STORED DATA >>
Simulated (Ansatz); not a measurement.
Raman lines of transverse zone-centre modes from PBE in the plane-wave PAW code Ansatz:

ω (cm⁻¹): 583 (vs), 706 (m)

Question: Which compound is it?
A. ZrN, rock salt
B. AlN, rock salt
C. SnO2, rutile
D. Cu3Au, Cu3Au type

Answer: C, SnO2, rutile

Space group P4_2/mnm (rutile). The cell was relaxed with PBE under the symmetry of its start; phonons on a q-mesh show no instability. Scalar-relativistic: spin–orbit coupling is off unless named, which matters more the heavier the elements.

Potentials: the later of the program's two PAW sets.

BRIEF >> In your response, reproduce the records exactly, every one.

EXERCISE RESPONSE >>
Simulated (Ansatz); not a measurement.
Raman lines of transverse zone-centre modes from PBE in the plane-wave PAW code Ansatz:

ω (cm⁻¹): 583 (vs), 706 (m)

Question: Which compound is it?
A. ZrN, rock salt
B. AlN, rock salt
C. SnO2, rutile
D. Cu3Au, Cu3Au type

Answer: C, SnO2, rutile

Space group P4_2/mnm (rutile). The cell was relaxed with PBE under the symmetry of its start; phonons on a q-mesh show no instability. Scalar-relativistic: spin–orbit coupling is off unless named, which matters more the heavier the elements.

Potentials: the later of the program's two PAW sets.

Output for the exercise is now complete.